* _Required action_: Beginning with the first line, please return the entries exactly through the line that contains "Program: VASP 6.6.1", and leave out all later lines.

━━━━━━━━━━
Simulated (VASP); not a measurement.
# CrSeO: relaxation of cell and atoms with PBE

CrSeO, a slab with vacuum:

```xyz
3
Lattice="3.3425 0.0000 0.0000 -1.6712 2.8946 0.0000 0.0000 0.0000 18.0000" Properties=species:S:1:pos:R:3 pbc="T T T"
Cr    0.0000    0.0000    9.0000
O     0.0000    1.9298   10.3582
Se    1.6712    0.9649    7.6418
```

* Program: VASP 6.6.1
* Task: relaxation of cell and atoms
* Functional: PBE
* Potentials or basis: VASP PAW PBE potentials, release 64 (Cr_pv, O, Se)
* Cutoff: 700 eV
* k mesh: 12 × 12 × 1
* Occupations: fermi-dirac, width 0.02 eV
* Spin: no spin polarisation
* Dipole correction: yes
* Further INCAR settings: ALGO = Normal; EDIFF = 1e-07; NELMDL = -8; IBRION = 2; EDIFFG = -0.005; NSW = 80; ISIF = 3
━━━━━━━━━━

* _Written solution_:
Simulated (VASP); not a measurement.
# CrSeO: relaxation of cell and atoms with PBE

CrSeO, a slab with vacuum:

```xyz
3
Lattice="3.3425 0.0000 0.0000 -1.6712 2.8946 0.0000 0.0000 0.0000 18.0000" Properties=species:S:1:pos:R:3 pbc="T T T"
Cr    0.0000    0.0000    9.0000
O     0.0000    1.9298   10.3582
Se    1.6712    0.9649    7.6418
```

* Program: VASP 6.6.1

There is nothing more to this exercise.